● REQUIREMENT
Set down, exactly, every line from the top of the listing through the one holding "Result: 33.0 GPa and 4.05 eV/Å.".

*** GIVEN DATA Section Begins ***

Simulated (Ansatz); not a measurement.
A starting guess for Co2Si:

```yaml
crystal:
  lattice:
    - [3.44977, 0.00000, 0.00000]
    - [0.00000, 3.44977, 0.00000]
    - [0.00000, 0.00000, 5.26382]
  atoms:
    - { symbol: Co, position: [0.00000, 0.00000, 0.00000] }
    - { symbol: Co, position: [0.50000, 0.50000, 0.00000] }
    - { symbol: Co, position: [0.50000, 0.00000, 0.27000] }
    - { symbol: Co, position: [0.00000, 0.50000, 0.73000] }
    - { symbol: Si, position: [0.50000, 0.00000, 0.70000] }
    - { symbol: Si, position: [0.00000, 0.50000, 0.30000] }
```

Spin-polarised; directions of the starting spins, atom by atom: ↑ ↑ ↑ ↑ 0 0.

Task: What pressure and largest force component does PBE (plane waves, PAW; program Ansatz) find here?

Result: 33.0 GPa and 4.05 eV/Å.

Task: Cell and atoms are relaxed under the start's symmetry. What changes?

*** GIVEN DATA Section Ends ***

● ANSWER BOX
Simulated (Ansatz); not a measurement.
A starting guess for Co2Si:

```yaml
crystal:
  lattice:
    - [3.44977, 0.00000, 0.00000]
    - [0.00000, 3.44977, 0.00000]
    - [0.00000, 0.00000, 5.26382]
  atoms:
    - { symbol: Co, position: [0.00000, 0.00000, 0.00000] }
    - { symbol: Co, position: [0.50000, 0.50000, 0.00000] }
    - { symbol: Co, position: [0.50000, 0.00000, 0.27000] }
    - { symbol: Co, position: [0.00000, 0.50000, 0.73000] }
    - { symbol: Si, position: [0.50000, 0.00000, 0.70000] }
    - { symbol: Si, position: [0.00000, 0.50000, 0.30000] }
```

Spin-polarised; directions of the starting spins, atom by atom: ↑ ↑ ↑ ↑ 0 0.

Task: What pressure and largest force component does PBE (plane waves, PAW; program Ansatz) find here?

Result: 33.0 GPa and 4.05 eV/Å.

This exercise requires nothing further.